* **TASK ITEM**
Stop after the line containing "Potentials or basis: VASP"; retype every line of the data before it exactly, starting from the first.

******************************

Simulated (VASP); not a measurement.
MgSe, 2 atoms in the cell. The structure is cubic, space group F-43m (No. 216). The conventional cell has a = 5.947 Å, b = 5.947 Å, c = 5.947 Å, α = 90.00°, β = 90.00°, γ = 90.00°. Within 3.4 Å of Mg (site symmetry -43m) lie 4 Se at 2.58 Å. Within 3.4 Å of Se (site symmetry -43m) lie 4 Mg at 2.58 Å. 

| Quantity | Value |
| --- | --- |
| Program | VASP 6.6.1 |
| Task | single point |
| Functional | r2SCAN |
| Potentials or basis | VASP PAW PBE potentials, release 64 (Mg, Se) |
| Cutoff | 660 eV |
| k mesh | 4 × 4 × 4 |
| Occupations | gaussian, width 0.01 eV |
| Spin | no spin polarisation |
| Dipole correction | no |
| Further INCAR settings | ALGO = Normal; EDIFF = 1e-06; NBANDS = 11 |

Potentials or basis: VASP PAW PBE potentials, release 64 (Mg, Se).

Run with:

******************************

* **WRITTEN REPLY**
Simulated (VASP); not a measurement.
MgSe, 2 atoms in the cell. The structure is cubic, space group F-43m (No. 216). The conventional cell has a = 5.947 Å, b = 5.947 Å, c = 5.947 Å, α = 90.00°, β = 90.00°, γ = 90.00°. Within 3.4 Å of Mg (site symmetry -43m) lie 4 Se at 2.58 Å. Within 3.4 Å of Se (site symmetry -43m) lie 4 Mg at 2.58 Å. 

| Quantity | Value |
| --- | --- |
| Program | VASP 6.6.1 |
| Task | single point |
| Functional | r2SCAN |
| Potentials or basis | VASP PAW PBE potentials, release 64 (Mg, Se) |
| Cutoff | 660 eV |
| k mesh | 4 × 4 × 4 |
| Occupations | gaussian, width 0.01 eV |
| Spin | no spin polarisation |
| Dipole correction | no |
| Further INCAR settings | ALGO = Normal; EDIFF = 1e-06; NBANDS = 11 |

Potentials or basis: VASP PAW PBE potentials, release 64 (Mg, Se).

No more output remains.